Brief: Every line that appears in the listing is to be set down verbatim.

%%

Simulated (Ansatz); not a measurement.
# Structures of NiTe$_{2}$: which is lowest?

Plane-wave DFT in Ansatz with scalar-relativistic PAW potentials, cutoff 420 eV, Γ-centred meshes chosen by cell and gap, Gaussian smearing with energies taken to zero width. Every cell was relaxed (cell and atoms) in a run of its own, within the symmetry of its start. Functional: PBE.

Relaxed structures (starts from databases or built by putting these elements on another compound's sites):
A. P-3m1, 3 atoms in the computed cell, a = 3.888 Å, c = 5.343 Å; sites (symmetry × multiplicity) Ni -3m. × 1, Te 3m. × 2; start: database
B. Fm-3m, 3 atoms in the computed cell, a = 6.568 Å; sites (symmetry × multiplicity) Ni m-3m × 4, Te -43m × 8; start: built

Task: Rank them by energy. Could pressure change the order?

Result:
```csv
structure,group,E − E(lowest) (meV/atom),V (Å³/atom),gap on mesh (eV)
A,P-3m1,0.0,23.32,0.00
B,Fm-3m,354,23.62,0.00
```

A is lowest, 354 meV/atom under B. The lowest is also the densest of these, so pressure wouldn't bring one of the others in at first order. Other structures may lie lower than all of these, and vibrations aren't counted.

%%

Response area:
Simulated (Ansatz); not a measurement.
# Structures of NiTe$_{2}$: which is lowest?

Plane-wave DFT in Ansatz with scalar-relativistic PAW potentials, cutoff 420 eV, Γ-centred meshes chosen by cell and gap, Gaussian smearing with energies taken to zero width. Every cell was relaxed (cell and atoms) in a run of its own, within the symmetry of its start. Functional: PBE.

Relaxed structures (starts from databases or built by putting these elements on another compound's sites):
A. P-3m1, 3 atoms in the computed cell, a = 3.888 Å, c = 5.343 Å; sites (symmetry × multiplicity) Ni -3m. × 1, Te 3m. × 2; start: database
B. Fm-3m, 3 atoms in the computed cell, a = 6.568 Å; sites (symmetry × multiplicity) Ni m-3m × 4, Te -43m × 8; start: built

Task: Rank them by energy. Could pressure change the order?

Result:
```csv
structure,group,E − E(lowest) (meV/atom),V (Å³/atom),gap on mesh (eV)
A,P-3m1,0.0,23.32,0.00
B,Fm-3m,354,23.62,0.00
```

A is lowest, 354 meV/atom under B. The lowest is also the densest of these, so pressure wouldn't bring one of the others in at first order. Other structures may lie lower than all of these, and vibrations aren't counted.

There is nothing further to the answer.